........
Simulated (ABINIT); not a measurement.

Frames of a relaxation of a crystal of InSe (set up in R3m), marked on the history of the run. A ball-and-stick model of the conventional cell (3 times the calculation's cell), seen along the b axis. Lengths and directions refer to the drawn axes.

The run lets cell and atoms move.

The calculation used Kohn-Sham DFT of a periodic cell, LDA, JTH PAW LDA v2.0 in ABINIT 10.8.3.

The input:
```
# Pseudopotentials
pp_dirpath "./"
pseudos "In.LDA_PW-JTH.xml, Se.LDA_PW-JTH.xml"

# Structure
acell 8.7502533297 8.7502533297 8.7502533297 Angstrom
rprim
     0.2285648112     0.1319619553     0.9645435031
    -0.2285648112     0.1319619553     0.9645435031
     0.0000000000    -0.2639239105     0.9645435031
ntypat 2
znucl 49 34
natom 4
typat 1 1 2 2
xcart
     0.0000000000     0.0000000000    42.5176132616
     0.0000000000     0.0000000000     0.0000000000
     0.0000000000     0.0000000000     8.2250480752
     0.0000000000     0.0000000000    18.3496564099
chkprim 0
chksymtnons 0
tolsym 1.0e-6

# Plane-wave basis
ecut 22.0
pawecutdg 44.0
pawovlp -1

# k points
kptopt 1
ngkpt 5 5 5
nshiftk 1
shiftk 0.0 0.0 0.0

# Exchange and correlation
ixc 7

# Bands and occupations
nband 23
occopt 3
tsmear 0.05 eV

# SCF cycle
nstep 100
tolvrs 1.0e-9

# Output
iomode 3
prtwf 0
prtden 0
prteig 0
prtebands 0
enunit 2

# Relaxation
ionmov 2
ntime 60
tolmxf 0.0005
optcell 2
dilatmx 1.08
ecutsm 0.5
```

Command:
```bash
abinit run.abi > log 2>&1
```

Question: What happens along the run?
........

### [Task item]
Return nothing but the lines from the top of the records above through the line that has "The run lets cell and atoms move.". Keep each one exact.

### [Response box]
Simulated (ABINIT); not a measurement.

Frames of a relaxation of a crystal of InSe (set up in R3m), marked on the history of the run. A ball-and-stick model of the conventional cell (3 times the calculation's cell), seen along the b axis. Lengths and directions refer to the drawn axes.

The run lets cell and atoms move.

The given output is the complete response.